======== Data extract

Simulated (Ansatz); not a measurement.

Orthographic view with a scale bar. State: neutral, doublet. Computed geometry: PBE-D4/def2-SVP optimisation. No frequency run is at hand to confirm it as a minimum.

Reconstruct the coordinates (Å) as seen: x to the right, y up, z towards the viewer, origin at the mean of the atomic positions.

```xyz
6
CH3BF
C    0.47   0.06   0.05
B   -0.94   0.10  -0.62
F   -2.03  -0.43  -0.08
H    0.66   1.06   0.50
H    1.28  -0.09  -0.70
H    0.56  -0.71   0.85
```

================

## Work task
Could you set down every line above exactly as written?

## Exercise result
Simulated (Ansatz); not a measurement.

Orthographic view with a scale bar. State: neutral, doublet. Computed geometry: PBE-D4/def2-SVP optimisation. No frequency run is at hand to confirm it as a minimum.

Reconstruct the coordinates (Å) as seen: x to the right, y up, z towards the viewer, origin at the mean of the atomic positions.

```xyz
6
CH3BF
C    0.47   0.06   0.05
B   -0.94   0.10  -0.62
F   -2.03  -0.43  -0.08
H    0.66   1.06   0.50
H    1.28  -0.09  -0.70
H    0.56  -0.71   0.85
```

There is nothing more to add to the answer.